__RECORDS SHOWN__.

::::

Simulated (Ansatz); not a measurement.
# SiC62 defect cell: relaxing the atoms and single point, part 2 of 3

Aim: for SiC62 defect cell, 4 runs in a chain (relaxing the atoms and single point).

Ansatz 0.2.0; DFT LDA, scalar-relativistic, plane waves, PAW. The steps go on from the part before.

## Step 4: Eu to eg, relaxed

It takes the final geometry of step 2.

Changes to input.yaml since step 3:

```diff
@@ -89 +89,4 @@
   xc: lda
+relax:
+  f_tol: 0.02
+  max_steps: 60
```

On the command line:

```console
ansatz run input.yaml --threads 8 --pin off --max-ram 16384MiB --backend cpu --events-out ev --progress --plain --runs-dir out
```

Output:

::::

__WORK TASK__.
The expected answer is the complete material, restated exactly.

__SOLUTION__.
Simulated (Ansatz); not a measurement.
# SiC62 defect cell: relaxing the atoms and single point, part 2 of 3

Aim: for SiC62 defect cell, 4 runs in a chain (relaxing the atoms and single point).

Ansatz 0.2.0; DFT LDA, scalar-relativistic, plane waves, PAW. The steps go on from the part before.

## Step 4: Eu to eg, relaxed

It takes the final geometry of step 2.

Changes to input.yaml since step 3:

```diff
@@ -89 +89,4 @@
   xc: lda
+relax:
+  f_tol: 0.02
+  max_steps: 60
```

On the command line:

```console
ansatz run input.yaml --threads 8 --pin off --max-ram 16384MiB --backend cpu --events-out ev --progress --plain --runs-dir out
```

Output:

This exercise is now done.